GIVEN ENTRIES
Start of Block
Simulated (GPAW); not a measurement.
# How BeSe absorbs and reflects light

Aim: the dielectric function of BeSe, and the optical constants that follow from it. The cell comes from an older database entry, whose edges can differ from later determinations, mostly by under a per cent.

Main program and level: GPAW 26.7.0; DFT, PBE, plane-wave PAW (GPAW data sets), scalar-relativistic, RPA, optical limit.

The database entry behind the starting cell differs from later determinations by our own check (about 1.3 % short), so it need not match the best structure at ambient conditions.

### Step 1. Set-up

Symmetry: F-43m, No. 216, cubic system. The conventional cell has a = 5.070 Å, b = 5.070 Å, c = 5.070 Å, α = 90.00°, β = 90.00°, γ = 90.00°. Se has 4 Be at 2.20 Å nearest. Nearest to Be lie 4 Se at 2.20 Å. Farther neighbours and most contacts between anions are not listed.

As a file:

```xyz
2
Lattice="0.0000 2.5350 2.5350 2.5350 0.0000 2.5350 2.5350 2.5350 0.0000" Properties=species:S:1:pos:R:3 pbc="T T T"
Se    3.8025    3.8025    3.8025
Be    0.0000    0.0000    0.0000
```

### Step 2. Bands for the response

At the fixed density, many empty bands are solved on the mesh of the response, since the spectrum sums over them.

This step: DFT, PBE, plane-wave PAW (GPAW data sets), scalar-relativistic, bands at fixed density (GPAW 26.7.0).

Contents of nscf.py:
End of Block

WORK INSTRUCTION
Lines to set down from above: the line with "### Step 2. Bands for the response", the line with "This step: DFT, PBE, plane-wave", and every line between, each exactly as written.

WRITTEN SOLUTION
### Step 2. Bands for the response

At the fixed density, many empty bands are solved on the mesh of the response, since the spectrum sums over them.

This step: DFT, PBE, plane-wave PAW (GPAW data sets), scalar-relativistic, bands at fixed density (GPAW 26.7.0).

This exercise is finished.